Activity:
Your answer should be the lines from the start of the records through the line with "## 1. The system", copied word for word.

Record extracts:
▬▬▬
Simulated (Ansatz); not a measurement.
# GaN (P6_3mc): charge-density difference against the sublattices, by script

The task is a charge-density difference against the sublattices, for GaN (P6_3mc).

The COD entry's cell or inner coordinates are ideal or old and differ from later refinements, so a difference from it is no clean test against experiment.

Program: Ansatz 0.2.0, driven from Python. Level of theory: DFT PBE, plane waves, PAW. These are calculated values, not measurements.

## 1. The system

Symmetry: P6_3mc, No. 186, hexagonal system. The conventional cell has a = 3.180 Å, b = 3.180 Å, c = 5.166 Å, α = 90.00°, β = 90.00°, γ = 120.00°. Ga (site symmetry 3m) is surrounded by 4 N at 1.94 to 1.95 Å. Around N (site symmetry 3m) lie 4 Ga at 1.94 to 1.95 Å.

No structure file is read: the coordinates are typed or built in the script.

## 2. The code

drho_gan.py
▬▬▬

Exercise result:
Simulated (Ansatz); not a measurement.
# GaN (P6_3mc): charge-density difference against the sublattices, by script

The task is a charge-density difference against the sublattices, for GaN (P6_3mc).

The COD entry's cell or inner coordinates are ideal or old and differ from later refinements, so a difference from it is no clean test against experiment.

Program: Ansatz 0.2.0, driven from Python. Level of theory: DFT PBE, plane waves, PAW. These are calculated values, not measurements.

## 1. The system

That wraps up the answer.